'''

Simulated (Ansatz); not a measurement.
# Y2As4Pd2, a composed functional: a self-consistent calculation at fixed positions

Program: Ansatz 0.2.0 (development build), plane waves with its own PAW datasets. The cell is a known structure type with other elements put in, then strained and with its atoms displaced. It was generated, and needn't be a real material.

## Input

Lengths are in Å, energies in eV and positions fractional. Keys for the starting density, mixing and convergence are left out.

'''

Work instruction - Repeat, exactly and in full, the records shown above.

Answer space -
Simulated (Ansatz); not a measurement.
# Y2As4Pd2, a composed functional: a self-consistent calculation at fixed positions

Program: Ansatz 0.2.0 (development build), plane waves with its own PAW datasets. The cell is a known structure type with other elements put in, then strained and with its atoms displaced. It was generated, and needn't be a real material.

## Input

Lengths are in Å, energies in eV and positions fractional. Keys for the starting density, mixing and convergence are left out.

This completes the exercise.